──────── Record extracts ────────

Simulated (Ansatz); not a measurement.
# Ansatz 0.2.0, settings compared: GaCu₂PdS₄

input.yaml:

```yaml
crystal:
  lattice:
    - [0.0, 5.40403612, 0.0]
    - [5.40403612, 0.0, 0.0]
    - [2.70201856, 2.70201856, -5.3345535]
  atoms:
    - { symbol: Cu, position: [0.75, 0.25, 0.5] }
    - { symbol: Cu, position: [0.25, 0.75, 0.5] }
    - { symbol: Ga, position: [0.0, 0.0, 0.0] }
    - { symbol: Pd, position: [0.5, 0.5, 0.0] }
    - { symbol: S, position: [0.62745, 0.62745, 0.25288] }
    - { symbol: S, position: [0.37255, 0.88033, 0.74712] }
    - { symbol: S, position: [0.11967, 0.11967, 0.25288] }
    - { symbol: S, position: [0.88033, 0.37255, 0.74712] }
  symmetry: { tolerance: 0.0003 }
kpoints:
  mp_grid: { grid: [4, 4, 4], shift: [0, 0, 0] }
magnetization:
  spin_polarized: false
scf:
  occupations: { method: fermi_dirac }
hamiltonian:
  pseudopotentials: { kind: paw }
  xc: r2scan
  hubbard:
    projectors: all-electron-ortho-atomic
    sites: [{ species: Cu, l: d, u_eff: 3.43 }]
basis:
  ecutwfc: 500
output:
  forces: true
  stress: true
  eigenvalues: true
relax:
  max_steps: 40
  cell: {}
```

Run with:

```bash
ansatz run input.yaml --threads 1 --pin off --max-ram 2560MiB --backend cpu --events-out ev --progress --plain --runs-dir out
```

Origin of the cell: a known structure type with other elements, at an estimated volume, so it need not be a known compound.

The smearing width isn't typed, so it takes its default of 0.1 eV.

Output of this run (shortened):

────────

Exercise
Copy, please, exactly the lines that start at the first line of the data and end at the line containing "The smearing width", both kept and no others.

Exercise output
Simulated (Ansatz); not a measurement.
# Ansatz 0.2.0, settings compared: GaCu₂PdS₄

input.yaml:

```yaml
crystal:
  lattice:
    - [0.0, 5.40403612, 0.0]
    - [5.40403612, 0.0, 0.0]
    - [2.70201856, 2.70201856, -5.3345535]
  atoms:
    - { symbol: Cu, position: [0.75, 0.25, 0.5] }
    - { symbol: Cu, position: [0.25, 0.75, 0.5] }
    - { symbol: Ga, position: [0.0, 0.0, 0.0] }
    - { symbol: Pd, position: [0.5, 0.5, 0.0] }
    - { symbol: S, position: [0.62745, 0.62745, 0.25288] }
    - { symbol: S, position: [0.37255, 0.88033, 0.74712] }
    - { symbol: S, position: [0.11967, 0.11967, 0.25288] }
    - { symbol: S, position: [0.88033, 0.37255, 0.74712] }
  symmetry: { tolerance: 0.0003 }
kpoints:
  mp_grid: { grid: [4, 4, 4], shift: [0, 0, 0] }
magnetization:
  spin_polarized: false
scf:
  occupations: { method: fermi_dirac }
hamiltonian:
  pseudopotentials: { kind: paw }
  xc: r2scan
  hubbard:
    projectors: all-electron-ortho-atomic
    sites: [{ species: Cu, l: d, u_eff: 3.43 }]
basis:
  ecutwfc: 500
output:
  forces: true
  stress: true
  eigenvalues: true
relax:
  max_steps: 40
  cell: {}
```

Run with:

```bash
ansatz run input.yaml --threads 1 --pin off --max-ram 2560MiB --backend cpu --events-out ev --progress --plain --runs-dir out
```

Origin of the cell: a known structure type with other elements, at an estimated volume, so it need not be a known compound.

The smearing width isn't typed, so it takes its default of 0.1 eV.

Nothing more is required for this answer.